*Assigned task*: Please give back word for word the lines below, from the first one through the one with "# CdCrF14Cl2O4B2, r2SCAN: a".

[Start of section]
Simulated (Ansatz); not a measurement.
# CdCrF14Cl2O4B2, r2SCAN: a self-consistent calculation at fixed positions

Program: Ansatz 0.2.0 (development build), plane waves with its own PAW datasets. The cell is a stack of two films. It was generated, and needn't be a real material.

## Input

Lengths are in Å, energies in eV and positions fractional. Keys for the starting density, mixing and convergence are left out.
[End of section]

*Task result*:
Simulated (Ansatz); not a measurement.
# CdCrF14Cl2O4B2, r2SCAN: a self-consistent calculation at fixed positions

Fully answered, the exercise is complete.